WORK TASK |
Transcribe only the lines between the first line of the records and the line containing "A positive charge", inclusive, exactly as written.

INPUT DATA |
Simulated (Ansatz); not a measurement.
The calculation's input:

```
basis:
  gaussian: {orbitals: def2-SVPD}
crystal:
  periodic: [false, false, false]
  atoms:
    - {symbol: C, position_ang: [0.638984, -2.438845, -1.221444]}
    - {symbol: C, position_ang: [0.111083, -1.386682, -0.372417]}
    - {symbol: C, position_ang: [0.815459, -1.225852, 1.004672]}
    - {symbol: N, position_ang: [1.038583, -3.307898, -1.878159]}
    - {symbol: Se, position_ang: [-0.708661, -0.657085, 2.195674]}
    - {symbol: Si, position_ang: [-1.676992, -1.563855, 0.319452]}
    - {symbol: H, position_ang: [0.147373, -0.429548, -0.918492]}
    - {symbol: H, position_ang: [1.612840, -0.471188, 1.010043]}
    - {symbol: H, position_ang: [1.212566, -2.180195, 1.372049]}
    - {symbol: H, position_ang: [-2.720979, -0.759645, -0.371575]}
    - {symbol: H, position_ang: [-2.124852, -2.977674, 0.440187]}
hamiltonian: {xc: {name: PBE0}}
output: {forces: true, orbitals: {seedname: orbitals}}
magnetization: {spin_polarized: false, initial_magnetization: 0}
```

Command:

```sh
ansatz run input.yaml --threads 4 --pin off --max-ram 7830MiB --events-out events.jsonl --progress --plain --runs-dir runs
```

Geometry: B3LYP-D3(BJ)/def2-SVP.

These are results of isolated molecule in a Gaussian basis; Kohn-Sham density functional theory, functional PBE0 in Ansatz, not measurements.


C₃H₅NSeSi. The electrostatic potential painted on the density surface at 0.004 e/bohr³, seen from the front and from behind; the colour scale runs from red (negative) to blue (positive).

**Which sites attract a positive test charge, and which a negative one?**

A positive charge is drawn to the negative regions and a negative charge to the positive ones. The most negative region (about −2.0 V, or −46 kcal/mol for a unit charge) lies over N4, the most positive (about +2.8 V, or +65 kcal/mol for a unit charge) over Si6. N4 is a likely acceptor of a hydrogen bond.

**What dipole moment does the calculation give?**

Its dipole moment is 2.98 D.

WRITTEN ANSWER |
Simulated (Ansatz); not a measurement.
The calculation's input:

```
basis:
  gaussian: {orbitals: def2-SVPD}
crystal:
  periodic: [false, false, false]
  atoms:
    - {symbol: C, position_ang: [0.638984, -2.438845, -1.221444]}
    - {symbol: C, position_ang: [0.111083, -1.386682, -0.372417]}
    - {symbol: C, position_ang: [0.815459, -1.225852, 1.004672]}
    - {symbol: N, position_ang: [1.038583, -3.307898, -1.878159]}
    - {symbol: Se, position_ang: [-0.708661, -0.657085, 2.195674]}
    - {symbol: Si, position_ang: [-1.676992, -1.563855, 0.319452]}
    - {symbol: H, position_ang: [0.147373, -0.429548, -0.918492]}
    - {symbol: H, position_ang: [1.612840, -0.471188, 1.010043]}
    - {symbol: H, position_ang: [1.212566, -2.180195, 1.372049]}
    - {symbol: H, position_ang: [-2.720979, -0.759645, -0.371575]}
    - {symbol: H, position_ang: [-2.124852, -2.977674, 0.440187]}
hamiltonian: {xc: {name: PBE0}}
output: {forces: true, orbitals: {seedname: orbitals}}
magnetization: {spin_polarized: false, initial_magnetization: 0}
```

Command:

```sh
ansatz run input.yaml --threads 4 --pin off --max-ram 7830MiB --events-out events.jsonl --progress --plain --runs-dir runs
```

Geometry: B3LYP-D3(BJ)/def2-SVP.

These are results of isolated molecule in a Gaussian basis; Kohn-Sham density functional theory, functional PBE0 in Ansatz, not measurements.


C₃H₅NSeSi. The electrostatic potential painted on the density surface at 0.004 e/bohr³, seen from the front and from behind; the colour scale runs from red (negative) to blue (positive).

**Which sites attract a positive test charge, and which a negative one?**

A positive charge is drawn to the negative regions and a negative charge to the positive ones. The most negative region (about −2.0 V, or −46 kcal/mol for a unit charge) lies over N4, the most positive (about +2.8 V, or +65 kcal/mol for a unit charge) over Si6. N4 is a likely acceptor of a hydrogen bond.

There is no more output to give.